--- EXCERPTED RECORDS Enclosed Below ---

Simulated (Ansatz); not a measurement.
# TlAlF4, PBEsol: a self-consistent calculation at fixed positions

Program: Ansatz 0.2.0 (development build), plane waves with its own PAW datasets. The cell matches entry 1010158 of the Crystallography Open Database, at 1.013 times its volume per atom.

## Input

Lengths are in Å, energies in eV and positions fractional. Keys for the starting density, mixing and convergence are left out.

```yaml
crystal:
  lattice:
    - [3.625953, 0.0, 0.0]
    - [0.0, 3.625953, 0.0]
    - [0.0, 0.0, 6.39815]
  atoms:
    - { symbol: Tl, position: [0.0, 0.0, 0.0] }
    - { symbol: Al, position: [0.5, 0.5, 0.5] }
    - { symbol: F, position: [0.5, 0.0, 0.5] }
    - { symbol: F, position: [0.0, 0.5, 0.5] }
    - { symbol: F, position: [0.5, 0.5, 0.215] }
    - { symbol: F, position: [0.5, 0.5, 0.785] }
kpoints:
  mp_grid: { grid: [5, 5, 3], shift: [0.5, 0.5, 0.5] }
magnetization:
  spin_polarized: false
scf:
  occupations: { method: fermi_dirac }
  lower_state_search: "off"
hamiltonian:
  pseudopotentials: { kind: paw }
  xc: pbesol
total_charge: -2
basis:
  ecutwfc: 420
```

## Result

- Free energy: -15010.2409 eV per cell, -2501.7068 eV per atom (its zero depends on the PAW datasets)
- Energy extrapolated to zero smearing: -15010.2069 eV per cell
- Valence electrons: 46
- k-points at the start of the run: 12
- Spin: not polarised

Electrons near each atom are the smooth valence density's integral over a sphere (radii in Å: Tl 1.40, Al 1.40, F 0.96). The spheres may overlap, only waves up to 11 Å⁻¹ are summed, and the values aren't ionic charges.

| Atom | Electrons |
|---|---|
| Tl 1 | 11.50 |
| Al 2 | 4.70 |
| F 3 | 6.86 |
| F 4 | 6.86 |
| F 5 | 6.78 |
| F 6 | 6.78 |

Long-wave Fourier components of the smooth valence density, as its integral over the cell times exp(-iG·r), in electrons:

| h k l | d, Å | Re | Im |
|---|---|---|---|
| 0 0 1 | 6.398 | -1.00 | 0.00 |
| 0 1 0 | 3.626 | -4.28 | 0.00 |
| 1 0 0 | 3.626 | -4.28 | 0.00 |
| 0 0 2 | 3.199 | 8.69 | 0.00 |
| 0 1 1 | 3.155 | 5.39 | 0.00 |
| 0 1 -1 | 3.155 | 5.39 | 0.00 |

--- End of Enclosed EXCERPTED RECORDS ---

◆ EXERCISE: Repeat exactly the lines of the material above, taking the first line, the line with "# TlAlF4, PBEsol: a", and every line between them.

◆ ANSWER AREA:
Simulated (Ansatz); not a measurement.
# TlAlF4, PBEsol: a self-consistent calculation at fixed positions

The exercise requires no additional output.